§ **Supplied data**
◆ ◆ ◆ ◆ ◆ ◆ ◆

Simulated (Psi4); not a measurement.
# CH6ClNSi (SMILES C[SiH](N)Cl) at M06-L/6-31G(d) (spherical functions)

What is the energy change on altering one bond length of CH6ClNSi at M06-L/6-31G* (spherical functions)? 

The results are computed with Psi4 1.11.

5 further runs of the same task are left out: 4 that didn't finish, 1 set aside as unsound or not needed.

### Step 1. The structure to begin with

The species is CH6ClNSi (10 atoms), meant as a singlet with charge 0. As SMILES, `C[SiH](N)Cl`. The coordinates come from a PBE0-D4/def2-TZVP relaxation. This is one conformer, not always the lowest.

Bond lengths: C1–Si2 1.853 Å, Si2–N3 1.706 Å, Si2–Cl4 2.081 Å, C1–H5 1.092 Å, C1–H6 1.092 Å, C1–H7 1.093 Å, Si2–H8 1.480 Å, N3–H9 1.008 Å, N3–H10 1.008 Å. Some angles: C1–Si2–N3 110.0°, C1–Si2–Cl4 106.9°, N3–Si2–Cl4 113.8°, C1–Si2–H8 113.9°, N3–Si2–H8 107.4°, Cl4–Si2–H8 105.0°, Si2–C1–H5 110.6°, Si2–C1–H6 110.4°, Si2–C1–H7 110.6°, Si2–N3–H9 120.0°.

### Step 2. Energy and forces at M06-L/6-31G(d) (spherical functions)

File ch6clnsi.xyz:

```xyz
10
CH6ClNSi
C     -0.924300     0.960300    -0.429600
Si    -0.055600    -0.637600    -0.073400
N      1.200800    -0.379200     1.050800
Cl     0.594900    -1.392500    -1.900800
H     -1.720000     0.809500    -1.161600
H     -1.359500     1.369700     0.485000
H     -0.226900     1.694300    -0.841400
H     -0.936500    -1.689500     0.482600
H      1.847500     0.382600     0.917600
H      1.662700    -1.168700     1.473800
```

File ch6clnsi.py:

◆ ◆ ◆ ◆ ◆ ◆ ◆

§ **Work task**
Please give back exactly the lines of the listing above that run from the one containing "5 further runs" through the one containing "The species is", and only those.

§ **Exercise answer**
5 further runs of the same task are left out: 4 that didn't finish, 1 set aside as unsound or not needed.

### Step 1. The structure to begin with

The species is CH6ClNSi (10 atoms), meant as a singlet with charge 0. As SMILES, `C[SiH](N)Cl`. The coordinates come from a PBE0-D4/def2-TZVP relaxation. This is one conformer, not always the lowest.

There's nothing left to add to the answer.